Work task: All of the data needs to come back exactly as written.

Information provided:
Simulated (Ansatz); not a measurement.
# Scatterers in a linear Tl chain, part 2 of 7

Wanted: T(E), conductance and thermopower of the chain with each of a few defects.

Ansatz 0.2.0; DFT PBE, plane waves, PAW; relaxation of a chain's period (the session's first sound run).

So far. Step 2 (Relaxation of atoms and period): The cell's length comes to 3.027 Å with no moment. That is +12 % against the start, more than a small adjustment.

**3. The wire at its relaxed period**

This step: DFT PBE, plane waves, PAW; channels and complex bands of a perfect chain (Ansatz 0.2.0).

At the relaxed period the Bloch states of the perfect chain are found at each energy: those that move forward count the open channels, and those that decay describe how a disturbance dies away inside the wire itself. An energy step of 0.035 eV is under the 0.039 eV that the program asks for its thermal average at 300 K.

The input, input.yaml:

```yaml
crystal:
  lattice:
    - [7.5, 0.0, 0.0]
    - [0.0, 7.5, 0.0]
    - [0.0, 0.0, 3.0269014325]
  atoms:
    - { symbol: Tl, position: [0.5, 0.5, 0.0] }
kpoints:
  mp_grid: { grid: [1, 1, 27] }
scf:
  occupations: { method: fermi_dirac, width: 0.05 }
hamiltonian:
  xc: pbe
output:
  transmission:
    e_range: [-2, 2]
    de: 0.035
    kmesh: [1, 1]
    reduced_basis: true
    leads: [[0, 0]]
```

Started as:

Written reply:
Simulated (Ansatz); not a measurement.
# Scatterers in a linear Tl chain, part 2 of 7

Wanted: T(E), conductance and thermopower of the chain with each of a few defects.

Ansatz 0.2.0; DFT PBE, plane waves, PAW; relaxation of a chain's period (the session's first sound run).

So far. Step 2 (Relaxation of atoms and period): The cell's length comes to 3.027 Å with no moment. That is +12 % against the start, more than a small adjustment.

**3. The wire at its relaxed period**

This step: DFT PBE, plane waves, PAW; channels and complex bands of a perfect chain (Ansatz 0.2.0).

At the relaxed period the Bloch states of the perfect chain are found at each energy: those that move forward count the open channels, and those that decay describe how a disturbance dies away inside the wire itself. An energy step of 0.035 eV is under the 0.039 eV that the program asks for its thermal average at 300 K.

The input, input.yaml:

```yaml
crystal:
  lattice:
    - [7.5, 0.0, 0.0]
    - [0.0, 7.5, 0.0]
    - [0.0, 0.0, 3.0269014325]
  atoms:
    - { symbol: Tl, position: [0.5, 0.5, 0.0] }
kpoints:
  mp_grid: { grid: [1, 1, 27] }
scf:
  occupations: { method: fermi_dirac, width: 0.05 }
hamiltonian:
  xc: pbe
output:
  transmission:
    e_range: [-2, 2]
    de: 0.035
    kmesh: [1, 1]
    reduced_basis: true
    leads: [[0, 0]]
```

Started as:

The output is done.